Work order:
Repeat the records given below in full, with no changes.

Entries supplied:
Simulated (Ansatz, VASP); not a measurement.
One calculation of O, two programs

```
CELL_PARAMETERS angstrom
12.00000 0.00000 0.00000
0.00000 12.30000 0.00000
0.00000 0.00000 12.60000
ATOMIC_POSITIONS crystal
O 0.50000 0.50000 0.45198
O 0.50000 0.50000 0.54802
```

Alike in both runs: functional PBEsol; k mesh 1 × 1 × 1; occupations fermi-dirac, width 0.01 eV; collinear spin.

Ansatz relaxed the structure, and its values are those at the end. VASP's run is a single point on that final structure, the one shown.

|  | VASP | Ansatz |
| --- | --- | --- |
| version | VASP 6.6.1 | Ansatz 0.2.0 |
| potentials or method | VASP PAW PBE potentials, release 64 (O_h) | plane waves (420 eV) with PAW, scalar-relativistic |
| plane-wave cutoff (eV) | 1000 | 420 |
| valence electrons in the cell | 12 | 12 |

Task solution:
Simulated (Ansatz, VASP); not a measurement.
One calculation of O, two programs

```
CELL_PARAMETERS angstrom
12.00000 0.00000 0.00000
0.00000 12.30000 0.00000
0.00000 0.00000 12.60000
ATOMIC_POSITIONS crystal
O 0.50000 0.50000 0.45198
O 0.50000 0.50000 0.54802
```

Alike in both runs: functional PBEsol; k mesh 1 × 1 × 1; occupations fermi-dirac, width 0.01 eV; collinear spin.

Ansatz relaxed the structure, and its values are those at the end. VASP's run is a single point on that final structure, the one shown.

|  | VASP | Ansatz |
| --- | --- | --- |
| version | VASP 6.6.1 | Ansatz 0.2.0 |
| potentials or method | VASP PAW PBE potentials, release 64 (O_h) | plane waves (420 eV) with PAW, scalar-relativistic |
| plane-wave cutoff (eV) | 1000 | 420 |
| valence electrons in the cell | 12 | 12 |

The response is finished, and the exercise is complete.